» **DATA LISTING**
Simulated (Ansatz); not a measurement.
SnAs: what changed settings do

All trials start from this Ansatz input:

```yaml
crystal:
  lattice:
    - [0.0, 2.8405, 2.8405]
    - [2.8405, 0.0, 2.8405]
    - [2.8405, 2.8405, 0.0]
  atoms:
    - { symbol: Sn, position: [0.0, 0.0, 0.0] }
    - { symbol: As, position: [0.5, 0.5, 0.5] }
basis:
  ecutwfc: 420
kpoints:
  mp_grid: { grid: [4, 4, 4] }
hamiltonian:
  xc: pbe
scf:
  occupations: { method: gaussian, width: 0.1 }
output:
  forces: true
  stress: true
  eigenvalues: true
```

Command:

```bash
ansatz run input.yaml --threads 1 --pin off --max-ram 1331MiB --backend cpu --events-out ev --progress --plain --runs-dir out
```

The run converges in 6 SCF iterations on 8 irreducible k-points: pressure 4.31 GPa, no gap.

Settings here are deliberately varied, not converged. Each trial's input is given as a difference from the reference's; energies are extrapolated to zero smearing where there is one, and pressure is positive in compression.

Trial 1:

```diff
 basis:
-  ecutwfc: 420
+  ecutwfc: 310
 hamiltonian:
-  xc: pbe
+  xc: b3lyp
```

» **ASSIGNMENT**
What are the lines above, starting at the one with "The run converges" and ending at the one with "Settings here are"? Give them again exactly, and only them.

» **SOLUTION**
The run converges in 6 SCF iterations on 8 irreducible k-points: pressure 4.31 GPa, no gap.

Settings here are deliberately varied, not converged. Each trial's input is given as a difference from the reference's; energies are extrapolated to zero smearing where there is one, and pressure is positive in compression.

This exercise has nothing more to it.